* DATA PROVIDED *
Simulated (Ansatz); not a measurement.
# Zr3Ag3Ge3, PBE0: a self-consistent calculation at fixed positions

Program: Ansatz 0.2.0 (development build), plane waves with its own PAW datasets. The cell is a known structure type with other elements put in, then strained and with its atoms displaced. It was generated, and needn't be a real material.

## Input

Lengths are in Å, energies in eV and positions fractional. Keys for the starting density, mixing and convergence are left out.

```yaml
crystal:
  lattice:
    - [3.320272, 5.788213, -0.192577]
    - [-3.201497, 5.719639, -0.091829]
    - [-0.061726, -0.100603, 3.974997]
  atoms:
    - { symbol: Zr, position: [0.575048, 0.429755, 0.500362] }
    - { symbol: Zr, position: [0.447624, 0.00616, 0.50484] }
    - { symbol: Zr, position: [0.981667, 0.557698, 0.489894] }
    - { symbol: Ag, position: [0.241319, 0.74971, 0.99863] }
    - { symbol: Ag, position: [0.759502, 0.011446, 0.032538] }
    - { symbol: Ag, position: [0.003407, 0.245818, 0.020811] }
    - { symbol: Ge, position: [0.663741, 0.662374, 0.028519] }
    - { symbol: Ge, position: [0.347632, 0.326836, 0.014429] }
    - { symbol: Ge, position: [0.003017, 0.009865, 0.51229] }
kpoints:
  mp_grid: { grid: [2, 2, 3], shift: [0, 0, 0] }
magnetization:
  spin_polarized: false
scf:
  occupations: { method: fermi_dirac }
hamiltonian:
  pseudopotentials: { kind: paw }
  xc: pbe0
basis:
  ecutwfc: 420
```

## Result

* ASSIGNED TASK *
The output should restate the data exactly, with no line missing.

* TASK OUTPUT *
Simulated (Ansatz); not a measurement.
# Zr3Ag3Ge3, PBE0: a self-consistent calculation at fixed positions

Program: Ansatz 0.2.0 (development build), plane waves with its own PAW datasets. The cell is a known structure type with other elements put in, then strained and with its atoms displaced. It was generated, and needn't be a real material.

## Input

Lengths are in Å, energies in eV and positions fractional. Keys for the starting density, mixing and convergence are left out.

```yaml
crystal:
  lattice:
    - [3.320272, 5.788213, -0.192577]
    - [-3.201497, 5.719639, -0.091829]
    - [-0.061726, -0.100603, 3.974997]
  atoms:
    - { symbol: Zr, position: [0.575048, 0.429755, 0.500362] }
    - { symbol: Zr, position: [0.447624, 0.00616, 0.50484] }
    - { symbol: Zr, position: [0.981667, 0.557698, 0.489894] }
    - { symbol: Ag, position: [0.241319, 0.74971, 0.99863] }
    - { symbol: Ag, position: [0.759502, 0.011446, 0.032538] }
    - { symbol: Ag, position: [0.003407, 0.245818, 0.020811] }
    - { symbol: Ge, position: [0.663741, 0.662374, 0.028519] }
    - { symbol: Ge, position: [0.347632, 0.326836, 0.014429] }
    - { symbol: Ge, position: [0.003017, 0.009865, 0.51229] }
kpoints:
  mp_grid: { grid: [2, 2, 3], shift: [0, 0, 0] }
magnetization:
  spin_polarized: false
scf:
  occupations: { method: fermi_dirac }
hamiltonian:
  pseudopotentials: { kind: paw }
  xc: pbe0
basis:
  ecutwfc: 420
```

## Result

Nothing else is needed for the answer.